Start of Supplied material
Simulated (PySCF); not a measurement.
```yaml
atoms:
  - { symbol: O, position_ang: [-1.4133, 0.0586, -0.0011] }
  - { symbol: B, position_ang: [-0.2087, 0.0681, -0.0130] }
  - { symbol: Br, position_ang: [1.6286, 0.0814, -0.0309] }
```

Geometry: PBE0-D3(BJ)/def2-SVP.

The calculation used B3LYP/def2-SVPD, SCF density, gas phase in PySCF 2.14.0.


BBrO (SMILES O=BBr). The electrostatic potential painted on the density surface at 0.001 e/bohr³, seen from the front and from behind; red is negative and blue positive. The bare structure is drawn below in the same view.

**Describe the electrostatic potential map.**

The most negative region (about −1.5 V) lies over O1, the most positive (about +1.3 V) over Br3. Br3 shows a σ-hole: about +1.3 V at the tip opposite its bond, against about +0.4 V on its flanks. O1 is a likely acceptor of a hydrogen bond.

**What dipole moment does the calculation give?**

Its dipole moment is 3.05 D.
End of Supplied material

= Task item =
Copy out the entries above again, keeping them exact.

= Written answer =
Simulated (PySCF); not a measurement.
```yaml
atoms:
  - { symbol: O, position_ang: [-1.4133, 0.0586, -0.0011] }
  - { symbol: B, position_ang: [-0.2087, 0.0681, -0.0130] }
  - { symbol: Br, position_ang: [1.6286, 0.0814, -0.0309] }
```

Geometry: PBE0-D3(BJ)/def2-SVP.

The calculation used B3LYP/def2-SVPD, SCF density, gas phase in PySCF 2.14.0.


BBrO (SMILES O=BBr). The electrostatic potential painted on the density surface at 0.001 e/bohr³, seen from the front and from behind; red is negative and blue positive. The bare structure is drawn below in the same view.

**Describe the electrostatic potential map.**

The most negative region (about −1.5 V) lies over O1, the most positive (about +1.3 V) over Br3. Br3 shows a σ-hole: about +1.3 V at the tip opposite its bond, against about +0.4 V on its flanks. O1 is a likely acceptor of a hydrogen bond.

**What dipole moment does the calculation give?**

Its dipole moment is 3.05 D.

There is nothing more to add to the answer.